(WORK INSTRUCTION):
Please restate each entry word for word.

(EXTRACTED MATERIAL):
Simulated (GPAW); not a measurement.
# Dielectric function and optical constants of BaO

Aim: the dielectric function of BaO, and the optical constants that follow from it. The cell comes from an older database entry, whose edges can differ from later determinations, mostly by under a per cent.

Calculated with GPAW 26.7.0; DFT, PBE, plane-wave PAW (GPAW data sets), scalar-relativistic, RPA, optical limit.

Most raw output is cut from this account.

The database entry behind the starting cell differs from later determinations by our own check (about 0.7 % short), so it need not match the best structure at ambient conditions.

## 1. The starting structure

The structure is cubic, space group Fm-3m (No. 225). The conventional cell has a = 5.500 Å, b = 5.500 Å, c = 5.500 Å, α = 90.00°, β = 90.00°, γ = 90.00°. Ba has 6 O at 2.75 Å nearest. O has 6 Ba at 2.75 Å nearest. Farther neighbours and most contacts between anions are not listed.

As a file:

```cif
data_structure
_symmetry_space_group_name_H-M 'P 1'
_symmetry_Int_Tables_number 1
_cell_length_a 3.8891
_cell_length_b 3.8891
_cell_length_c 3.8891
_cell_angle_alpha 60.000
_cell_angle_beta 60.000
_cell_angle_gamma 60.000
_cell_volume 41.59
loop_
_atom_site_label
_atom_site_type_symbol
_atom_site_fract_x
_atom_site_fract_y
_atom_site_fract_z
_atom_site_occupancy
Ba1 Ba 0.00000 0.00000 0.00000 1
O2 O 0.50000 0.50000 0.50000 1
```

(WRITTEN RESPONSE):
Simulated (GPAW); not a measurement.
# Dielectric function and optical constants of BaO

Aim: the dielectric function of BaO, and the optical constants that follow from it. The cell comes from an older database entry, whose edges can differ from later determinations, mostly by under a per cent.

Calculated with GPAW 26.7.0; DFT, PBE, plane-wave PAW (GPAW data sets), scalar-relativistic, RPA, optical limit.

Most raw output is cut from this account.

The database entry behind the starting cell differs from later determinations by our own check (about 0.7 % short), so it need not match the best structure at ambient conditions.

## 1. The starting structure

The structure is cubic, space group Fm-3m (No. 225). The conventional cell has a = 5.500 Å, b = 5.500 Å, c = 5.500 Å, α = 90.00°, β = 90.00°, γ = 90.00°. Ba has 6 O at 2.75 Å nearest. O has 6 Ba at 2.75 Å nearest. Farther neighbours and most contacts between anions are not listed.

As a file:

```cif
data_structure
_symmetry_space_group_name_H-M 'P 1'
_symmetry_Int_Tables_number 1
_cell_length_a 3.8891
_cell_length_b 3.8891
_cell_length_c 3.8891
_cell_angle_alpha 60.000
_cell_angle_beta 60.000
_cell_angle_gamma 60.000
_cell_volume 41.59
loop_
_atom_site_label
_atom_site_type_symbol
_atom_site_fract_x
_atom_site_fract_y
_atom_site_fract_z
_atom_site_occupancy
Ba1 Ba 0.00000 0.00000 0.00000 1
O2 O 0.50000 0.50000 0.50000 1
```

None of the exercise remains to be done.